━━━━━━━━━━━━━━━━━━━━━━━━━━━━━━

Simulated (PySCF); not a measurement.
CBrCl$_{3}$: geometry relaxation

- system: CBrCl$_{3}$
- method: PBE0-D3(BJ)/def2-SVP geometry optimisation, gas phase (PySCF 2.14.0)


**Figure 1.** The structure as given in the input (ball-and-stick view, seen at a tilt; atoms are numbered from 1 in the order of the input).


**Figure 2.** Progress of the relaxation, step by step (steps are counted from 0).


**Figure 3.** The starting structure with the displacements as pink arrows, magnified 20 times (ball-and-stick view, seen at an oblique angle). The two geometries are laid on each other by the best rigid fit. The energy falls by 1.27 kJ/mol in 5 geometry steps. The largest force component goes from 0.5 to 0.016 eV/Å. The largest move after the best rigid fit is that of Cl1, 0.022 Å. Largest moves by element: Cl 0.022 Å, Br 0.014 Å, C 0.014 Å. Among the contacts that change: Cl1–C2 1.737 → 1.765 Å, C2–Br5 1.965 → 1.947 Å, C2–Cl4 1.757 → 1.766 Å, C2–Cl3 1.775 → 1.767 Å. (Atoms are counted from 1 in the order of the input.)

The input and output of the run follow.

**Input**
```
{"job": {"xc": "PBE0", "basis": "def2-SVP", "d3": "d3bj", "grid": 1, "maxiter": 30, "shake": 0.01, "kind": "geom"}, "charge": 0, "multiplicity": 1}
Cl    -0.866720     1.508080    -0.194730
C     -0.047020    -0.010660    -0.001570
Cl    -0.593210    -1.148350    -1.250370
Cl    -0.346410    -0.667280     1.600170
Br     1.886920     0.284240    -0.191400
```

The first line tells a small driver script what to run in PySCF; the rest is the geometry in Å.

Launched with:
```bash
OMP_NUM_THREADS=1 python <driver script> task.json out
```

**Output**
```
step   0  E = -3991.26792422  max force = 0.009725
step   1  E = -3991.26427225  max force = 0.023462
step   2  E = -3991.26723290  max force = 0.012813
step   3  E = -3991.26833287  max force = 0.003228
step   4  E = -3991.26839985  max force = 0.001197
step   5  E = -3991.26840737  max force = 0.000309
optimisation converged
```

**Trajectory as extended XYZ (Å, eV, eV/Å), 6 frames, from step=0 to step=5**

━━━━━━━━━━━━━━━━━━━━━━━━━━━━━━

(ACTIVITY):
Up to and including the line that contains "counted from 0).", output the records above exactly, beginning with their first line.

(ANSWER SPACE):
Simulated (PySCF); not a measurement.
CBrCl$_{3}$: geometry relaxation

- system: CBrCl$_{3}$
- method: PBE0-D3(BJ)/def2-SVP geometry optimisation, gas phase (PySCF 2.14.0)


**Figure 1.** The structure as given in the input (ball-and-stick view, seen at a tilt; atoms are numbered from 1 in the order of the input).


**Figure 2.** Progress of the relaxation, step by step (steps are counted from 0).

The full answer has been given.